- **Data extract**
::::::
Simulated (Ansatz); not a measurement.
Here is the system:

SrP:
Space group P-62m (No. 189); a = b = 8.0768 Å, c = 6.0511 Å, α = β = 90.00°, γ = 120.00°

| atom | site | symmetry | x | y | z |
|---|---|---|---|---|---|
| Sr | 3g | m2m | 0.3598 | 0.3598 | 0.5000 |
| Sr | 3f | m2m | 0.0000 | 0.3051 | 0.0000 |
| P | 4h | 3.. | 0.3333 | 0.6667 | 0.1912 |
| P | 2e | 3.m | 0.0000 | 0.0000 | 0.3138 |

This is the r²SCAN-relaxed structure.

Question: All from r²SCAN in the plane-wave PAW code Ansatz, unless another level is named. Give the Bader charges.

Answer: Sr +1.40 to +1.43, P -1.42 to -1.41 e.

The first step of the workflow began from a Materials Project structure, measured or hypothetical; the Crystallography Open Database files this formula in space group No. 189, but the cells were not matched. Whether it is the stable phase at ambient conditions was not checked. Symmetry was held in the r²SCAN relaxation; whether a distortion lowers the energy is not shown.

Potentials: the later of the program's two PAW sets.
::::::

- **Exercise**
In full and without alteration, transcribe the entries above.

- **Answer space**
Simulated (Ansatz); not a measurement.
Here is the system:

SrP:
Space group P-62m (No. 189); a = b = 8.0768 Å, c = 6.0511 Å, α = β = 90.00°, γ = 120.00°

| atom | site | symmetry | x | y | z |
|---|---|---|---|---|---|
| Sr | 3g | m2m | 0.3598 | 0.3598 | 0.5000 |
| Sr | 3f | m2m | 0.0000 | 0.3051 | 0.0000 |
| P | 4h | 3.. | 0.3333 | 0.6667 | 0.1912 |
| P | 2e | 3.m | 0.0000 | 0.0000 | 0.3138 |

This is the r²SCAN-relaxed structure.

Question: All from r²SCAN in the plane-wave PAW code Ansatz, unless another level is named. Give the Bader charges.

Answer: Sr +1.40 to +1.43, P -1.42 to -1.41 e.

The first step of the workflow began from a Materials Project structure, measured or hypothetical; the Crystallography Open Database files this formula in space group No. 189, but the cells were not matched. Whether it is the stable phase at ambient conditions was not checked. Symmetry was held in the r²SCAN relaxation; whether a distortion lowers the energy is not shown.

Potentials: the later of the program's two PAW sets.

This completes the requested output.